• Given entries:
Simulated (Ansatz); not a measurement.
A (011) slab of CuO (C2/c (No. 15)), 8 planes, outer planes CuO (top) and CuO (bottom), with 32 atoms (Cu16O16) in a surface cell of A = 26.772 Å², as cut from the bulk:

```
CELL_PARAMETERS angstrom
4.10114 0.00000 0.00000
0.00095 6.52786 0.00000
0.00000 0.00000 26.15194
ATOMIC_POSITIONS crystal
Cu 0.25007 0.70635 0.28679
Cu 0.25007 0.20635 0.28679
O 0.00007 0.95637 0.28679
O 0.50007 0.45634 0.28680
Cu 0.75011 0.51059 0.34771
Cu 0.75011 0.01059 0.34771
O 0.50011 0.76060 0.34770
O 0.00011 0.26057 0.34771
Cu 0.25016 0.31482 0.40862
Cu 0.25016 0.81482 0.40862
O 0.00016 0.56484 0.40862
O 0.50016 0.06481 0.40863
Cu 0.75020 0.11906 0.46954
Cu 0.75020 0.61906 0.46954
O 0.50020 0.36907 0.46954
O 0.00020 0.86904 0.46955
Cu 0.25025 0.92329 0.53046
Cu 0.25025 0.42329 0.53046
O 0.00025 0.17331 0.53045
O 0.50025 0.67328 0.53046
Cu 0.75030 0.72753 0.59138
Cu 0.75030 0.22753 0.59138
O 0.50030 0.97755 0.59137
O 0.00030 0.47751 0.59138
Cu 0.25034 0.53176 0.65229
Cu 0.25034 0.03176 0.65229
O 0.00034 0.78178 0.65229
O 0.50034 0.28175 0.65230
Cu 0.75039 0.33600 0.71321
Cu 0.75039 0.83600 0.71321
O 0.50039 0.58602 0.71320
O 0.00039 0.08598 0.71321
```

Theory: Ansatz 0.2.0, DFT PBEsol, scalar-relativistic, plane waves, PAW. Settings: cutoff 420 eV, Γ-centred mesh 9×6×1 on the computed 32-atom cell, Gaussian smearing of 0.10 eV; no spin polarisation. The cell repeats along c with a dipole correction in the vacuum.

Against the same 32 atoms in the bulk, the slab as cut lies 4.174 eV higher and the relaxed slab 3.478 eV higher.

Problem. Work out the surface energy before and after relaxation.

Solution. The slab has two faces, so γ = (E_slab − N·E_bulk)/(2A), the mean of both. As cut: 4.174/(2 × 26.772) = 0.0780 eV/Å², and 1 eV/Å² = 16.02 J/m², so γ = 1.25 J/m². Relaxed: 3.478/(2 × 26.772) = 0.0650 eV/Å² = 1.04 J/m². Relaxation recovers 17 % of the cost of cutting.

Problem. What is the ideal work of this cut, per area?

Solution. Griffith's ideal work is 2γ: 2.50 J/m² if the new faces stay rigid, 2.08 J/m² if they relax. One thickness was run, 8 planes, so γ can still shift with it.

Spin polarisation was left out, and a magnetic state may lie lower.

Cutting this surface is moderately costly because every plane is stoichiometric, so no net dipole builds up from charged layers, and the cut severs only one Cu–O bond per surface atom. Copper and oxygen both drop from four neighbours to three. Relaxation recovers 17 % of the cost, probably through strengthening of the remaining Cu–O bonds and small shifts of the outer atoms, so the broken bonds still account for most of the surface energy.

• Exercise: Take the line above containing "Problem. Work out", the line containing "Solution. Griffith's ideal", and all lines in between, and copy them exactly without anything else.

• Your solution:
Problem. Work out the surface energy before and after relaxation.

Solution. The slab has two faces, so γ = (E_slab − N·E_bulk)/(2A), the mean of both. As cut: 4.174/(2 × 26.772) = 0.0780 eV/Å², and 1 eV/Å² = 16.02 J/m², so γ = 1.25 J/m². Relaxed: 3.478/(2 × 26.772) = 0.0650 eV/Å² = 1.04 J/m². Relaxation recovers 17 % of the cost of cutting.

Problem. What is the ideal work of this cut, per area?

Solution. Griffith's ideal work is 2γ: 2.50 J/m² if the new faces stay rigid, 2.08 J/m² if they relax. One thickness was run, 8 planes, so γ can still shift with it.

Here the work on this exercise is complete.